WORK INSTRUCTION
What you return must be every line from the beginning of the data through the line holding "### Step 1. The starting structure", unchanged.

START DATA FOR ANALYSIS
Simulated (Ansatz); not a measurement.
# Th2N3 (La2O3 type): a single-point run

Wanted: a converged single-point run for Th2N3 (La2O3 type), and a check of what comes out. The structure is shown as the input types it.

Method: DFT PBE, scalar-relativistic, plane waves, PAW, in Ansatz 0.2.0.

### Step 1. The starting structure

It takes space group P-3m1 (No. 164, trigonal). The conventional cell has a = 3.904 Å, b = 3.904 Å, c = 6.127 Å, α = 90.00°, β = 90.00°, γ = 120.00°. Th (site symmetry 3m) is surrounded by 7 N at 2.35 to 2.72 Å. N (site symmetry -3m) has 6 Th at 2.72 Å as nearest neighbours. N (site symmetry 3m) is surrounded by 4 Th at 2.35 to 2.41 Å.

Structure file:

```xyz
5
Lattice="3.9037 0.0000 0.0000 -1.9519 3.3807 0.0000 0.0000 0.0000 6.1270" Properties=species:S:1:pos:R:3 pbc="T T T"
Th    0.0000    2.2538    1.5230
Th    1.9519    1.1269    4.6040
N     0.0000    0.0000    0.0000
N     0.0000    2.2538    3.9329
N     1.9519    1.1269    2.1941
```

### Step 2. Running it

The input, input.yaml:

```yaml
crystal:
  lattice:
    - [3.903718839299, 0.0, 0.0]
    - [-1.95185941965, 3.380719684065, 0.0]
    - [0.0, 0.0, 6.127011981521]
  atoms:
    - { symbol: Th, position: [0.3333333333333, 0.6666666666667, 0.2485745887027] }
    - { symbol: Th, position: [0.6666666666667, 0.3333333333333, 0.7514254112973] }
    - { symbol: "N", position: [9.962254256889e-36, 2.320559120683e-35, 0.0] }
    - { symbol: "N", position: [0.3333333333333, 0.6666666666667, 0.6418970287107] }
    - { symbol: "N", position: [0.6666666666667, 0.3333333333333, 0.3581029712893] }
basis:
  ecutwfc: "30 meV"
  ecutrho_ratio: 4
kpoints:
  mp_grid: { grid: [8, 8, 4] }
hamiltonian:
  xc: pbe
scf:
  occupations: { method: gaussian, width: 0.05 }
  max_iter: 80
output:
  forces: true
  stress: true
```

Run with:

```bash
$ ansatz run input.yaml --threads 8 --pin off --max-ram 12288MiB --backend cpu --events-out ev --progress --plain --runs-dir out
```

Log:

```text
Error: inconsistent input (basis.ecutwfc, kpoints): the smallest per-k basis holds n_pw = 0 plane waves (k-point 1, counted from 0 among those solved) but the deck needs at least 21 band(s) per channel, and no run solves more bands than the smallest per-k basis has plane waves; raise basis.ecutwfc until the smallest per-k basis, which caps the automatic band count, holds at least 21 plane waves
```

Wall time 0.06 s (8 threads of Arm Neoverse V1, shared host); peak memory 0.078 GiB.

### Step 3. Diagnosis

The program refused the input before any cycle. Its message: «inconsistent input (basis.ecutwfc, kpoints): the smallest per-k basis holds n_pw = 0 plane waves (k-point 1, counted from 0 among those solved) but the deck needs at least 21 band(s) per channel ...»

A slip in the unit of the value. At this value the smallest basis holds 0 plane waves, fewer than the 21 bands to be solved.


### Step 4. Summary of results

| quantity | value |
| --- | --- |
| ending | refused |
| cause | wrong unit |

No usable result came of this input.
END DATA FOR ANALYSIS

ANSWER AREA
Simulated (Ansatz); not a measurement.
# Th2N3 (La2O3 type): a single-point run

Wanted: a converged single-point run for Th2N3 (La2O3 type), and a check of what comes out. The structure is shown as the input types it.

Method: DFT PBE, scalar-relativistic, plane waves, PAW, in Ansatz 0.2.0.

### Step 1. The starting structure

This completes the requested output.